══════════
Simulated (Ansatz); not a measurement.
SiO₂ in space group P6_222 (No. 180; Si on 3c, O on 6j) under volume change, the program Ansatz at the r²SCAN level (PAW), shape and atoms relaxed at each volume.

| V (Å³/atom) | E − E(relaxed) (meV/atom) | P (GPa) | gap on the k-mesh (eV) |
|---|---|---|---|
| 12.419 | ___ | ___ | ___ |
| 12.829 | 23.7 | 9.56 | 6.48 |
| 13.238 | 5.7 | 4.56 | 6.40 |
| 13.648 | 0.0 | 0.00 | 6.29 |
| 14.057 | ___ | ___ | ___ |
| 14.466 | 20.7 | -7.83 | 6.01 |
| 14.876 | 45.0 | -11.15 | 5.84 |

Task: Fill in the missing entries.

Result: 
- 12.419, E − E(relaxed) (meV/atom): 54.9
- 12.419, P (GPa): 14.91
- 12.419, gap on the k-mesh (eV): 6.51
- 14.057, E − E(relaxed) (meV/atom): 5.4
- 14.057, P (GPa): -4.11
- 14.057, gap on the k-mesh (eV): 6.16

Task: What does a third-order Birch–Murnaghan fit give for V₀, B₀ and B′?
══════════

Each entry above must be printed exactly as written.

Simulated (Ansatz); not a measurement.
SiO₂ in space group P6_222 (No. 180; Si on 3c, O on 6j) under volume change, the program Ansatz at the r²SCAN level (PAW), shape and atoms relaxed at each volume.

| V (Å³/atom) | E − E(relaxed) (meV/atom) | P (GPa) | gap on the k-mesh (eV) |
|---|---|---|---|
| 12.419 | ___ | ___ | ___ |
| 12.829 | 23.7 | 9.56 | 6.48 |
| 13.238 | 5.7 | 4.56 | 6.40 |
| 13.648 | 0.0 | 0.00 | 6.29 |
| 14.057 | ___ | ___ | ___ |
| 14.466 | 20.7 | -7.83 | 6.01 |
| 14.876 | 45.0 | -11.15 | 5.84 |

Task: Fill in the missing entries.

Result: 
- 12.419, E − E(relaxed) (meV/atom): 54.9
- 12.419, P (GPa): 14.91
- 12.419, gap on the k-mesh (eV): 6.51
- 14.057, E − E(relaxed) (meV/atom): 5.4
- 14.057, P (GPa): -4.11
- 14.057, gap on the k-mesh (eV): 6.16

Task: What does a third-order Birch–Murnaghan fit give for V₀, B₀ and B′?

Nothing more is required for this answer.